▶ _Data excerpts_:
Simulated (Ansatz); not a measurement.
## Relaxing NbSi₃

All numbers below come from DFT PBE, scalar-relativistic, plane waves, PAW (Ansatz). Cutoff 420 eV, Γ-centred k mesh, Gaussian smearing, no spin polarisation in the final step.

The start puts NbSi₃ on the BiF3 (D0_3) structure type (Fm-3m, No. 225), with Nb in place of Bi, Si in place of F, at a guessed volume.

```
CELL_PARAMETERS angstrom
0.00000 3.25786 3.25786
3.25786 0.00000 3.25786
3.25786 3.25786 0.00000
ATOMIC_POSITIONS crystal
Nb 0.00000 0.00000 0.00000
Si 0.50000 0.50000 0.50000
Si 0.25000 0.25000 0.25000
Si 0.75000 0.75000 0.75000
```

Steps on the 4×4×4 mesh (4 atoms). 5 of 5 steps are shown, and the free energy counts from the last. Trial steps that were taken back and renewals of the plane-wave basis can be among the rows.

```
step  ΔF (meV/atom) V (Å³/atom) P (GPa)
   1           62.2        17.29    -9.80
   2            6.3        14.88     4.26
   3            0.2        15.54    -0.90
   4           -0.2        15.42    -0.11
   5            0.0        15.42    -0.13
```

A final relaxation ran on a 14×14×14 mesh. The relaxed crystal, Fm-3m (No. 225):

▶ _Task item_:
The answer is the full set of records, printed exactly as given.

▶ _Task solution_:
Simulated (Ansatz); not a measurement.
## Relaxing NbSi₃

All numbers below come from DFT PBE, scalar-relativistic, plane waves, PAW (Ansatz). Cutoff 420 eV, Γ-centred k mesh, Gaussian smearing, no spin polarisation in the final step.

The start puts NbSi₃ on the BiF3 (D0_3) structure type (Fm-3m, No. 225), with Nb in place of Bi, Si in place of F, at a guessed volume.

```
CELL_PARAMETERS angstrom
0.00000 3.25786 3.25786
3.25786 0.00000 3.25786
3.25786 3.25786 0.00000
ATOMIC_POSITIONS crystal
Nb 0.00000 0.00000 0.00000
Si 0.50000 0.50000 0.50000
Si 0.25000 0.25000 0.25000
Si 0.75000 0.75000 0.75000
```

Steps on the 4×4×4 mesh (4 atoms). 5 of 5 steps are shown, and the free energy counts from the last. Trial steps that were taken back and renewals of the plane-wave basis can be among the rows.

```
step  ΔF (meV/atom) V (Å³/atom) P (GPa)
   1           62.2        17.29    -9.80
   2            6.3        14.88     4.26
   3            0.2        15.54    -0.90
   4           -0.2        15.42    -0.11
   5            0.0        15.42    -0.13
```

A final relaxation ran on a 14×14×14 mesh. The relaxed crystal, Fm-3m (No. 225):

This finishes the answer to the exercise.